● **WORK ORDER**: From the first line to the last, please write out the data exactly.

● **SUPPLIED RECORDS**:
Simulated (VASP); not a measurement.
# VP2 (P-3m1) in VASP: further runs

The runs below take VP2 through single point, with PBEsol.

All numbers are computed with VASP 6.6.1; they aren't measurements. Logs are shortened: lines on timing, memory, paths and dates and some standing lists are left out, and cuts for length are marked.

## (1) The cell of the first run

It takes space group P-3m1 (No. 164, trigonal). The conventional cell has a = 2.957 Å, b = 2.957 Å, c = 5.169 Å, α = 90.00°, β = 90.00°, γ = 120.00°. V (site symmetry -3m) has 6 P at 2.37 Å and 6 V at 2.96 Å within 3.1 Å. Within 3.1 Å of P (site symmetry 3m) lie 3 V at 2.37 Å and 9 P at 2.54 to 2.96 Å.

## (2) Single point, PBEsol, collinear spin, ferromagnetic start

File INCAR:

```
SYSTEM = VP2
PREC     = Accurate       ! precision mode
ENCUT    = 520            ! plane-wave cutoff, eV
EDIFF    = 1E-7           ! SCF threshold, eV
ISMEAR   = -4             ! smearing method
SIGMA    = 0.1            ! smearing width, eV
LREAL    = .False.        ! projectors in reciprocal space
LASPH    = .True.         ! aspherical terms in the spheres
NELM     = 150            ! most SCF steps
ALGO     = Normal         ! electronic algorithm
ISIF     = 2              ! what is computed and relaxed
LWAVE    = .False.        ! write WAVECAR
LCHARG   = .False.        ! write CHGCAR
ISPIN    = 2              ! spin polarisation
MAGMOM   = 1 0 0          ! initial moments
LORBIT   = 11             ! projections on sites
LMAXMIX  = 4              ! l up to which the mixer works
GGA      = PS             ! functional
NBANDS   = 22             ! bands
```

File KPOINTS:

● **YOUR RESPONSE**:
Simulated (VASP); not a measurement.
# VP2 (P-3m1) in VASP: further runs

The runs below take VP2 through single point, with PBEsol.

All numbers are computed with VASP 6.6.1; they aren't measurements. Logs are shortened: lines on timing, memory, paths and dates and some standing lists are left out, and cuts for length are marked.

## (1) The cell of the first run

It takes space group P-3m1 (No. 164, trigonal). The conventional cell has a = 2.957 Å, b = 2.957 Å, c = 5.169 Å, α = 90.00°, β = 90.00°, γ = 120.00°. V (site symmetry -3m) has 6 P at 2.37 Å and 6 V at 2.96 Å within 3.1 Å. Within 3.1 Å of P (site symmetry 3m) lie 3 V at 2.37 Å and 9 P at 2.54 to 2.96 Å.

## (2) Single point, PBEsol, collinear spin, ferromagnetic start

File INCAR:

```
SYSTEM = VP2
PREC     = Accurate       ! precision mode
ENCUT    = 520            ! plane-wave cutoff, eV
EDIFF    = 1E-7           ! SCF threshold, eV
ISMEAR   = -4             ! smearing method
SIGMA    = 0.1            ! smearing width, eV
LREAL    = .False.        ! projectors in reciprocal space
LASPH    = .True.         ! aspherical terms in the spheres
NELM     = 150            ! most SCF steps
ALGO     = Normal         ! electronic algorithm
ISIF     = 2              ! what is computed and relaxed
LWAVE    = .False.        ! write WAVECAR
LCHARG   = .False.        ! write CHGCAR
ISPIN    = 2              ! spin polarisation
MAGMOM   = 1 0 0          ! initial moments
LORBIT   = 11             ! projections on sites
LMAXMIX  = 4              ! l up to which the mixer works
GGA      = PS             ! functional
NBANDS   = 22             ! bands
```

File KPOINTS:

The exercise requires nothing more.